• Work request:
Here is the task for the records below: repeat exactly the lines from the one with "It is a sheet, periodic" to the one with "### 2 Probe: one point on a coarse mesh", both included, and nothing else.

= = = =

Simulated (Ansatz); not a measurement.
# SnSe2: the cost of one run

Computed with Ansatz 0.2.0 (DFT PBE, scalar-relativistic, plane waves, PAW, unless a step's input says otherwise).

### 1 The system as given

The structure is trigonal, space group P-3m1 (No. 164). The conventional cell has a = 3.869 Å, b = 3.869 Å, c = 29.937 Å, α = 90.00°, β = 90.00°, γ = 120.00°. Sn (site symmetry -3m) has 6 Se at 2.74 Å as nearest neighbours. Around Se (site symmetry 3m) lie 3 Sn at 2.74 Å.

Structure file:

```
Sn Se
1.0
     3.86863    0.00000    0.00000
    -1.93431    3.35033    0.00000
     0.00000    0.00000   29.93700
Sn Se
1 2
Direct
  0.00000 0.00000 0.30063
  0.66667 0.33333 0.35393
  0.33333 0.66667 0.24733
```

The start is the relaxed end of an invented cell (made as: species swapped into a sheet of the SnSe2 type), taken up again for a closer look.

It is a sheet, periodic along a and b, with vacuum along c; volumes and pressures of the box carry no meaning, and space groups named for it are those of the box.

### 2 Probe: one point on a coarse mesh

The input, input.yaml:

= = = =

• Answer area:
It is a sheet, periodic along a and b, with vacuum along c; volumes and pressures of the box carry no meaning, and space groups named for it are those of the box.

### 2 Probe: one point on a coarse mesh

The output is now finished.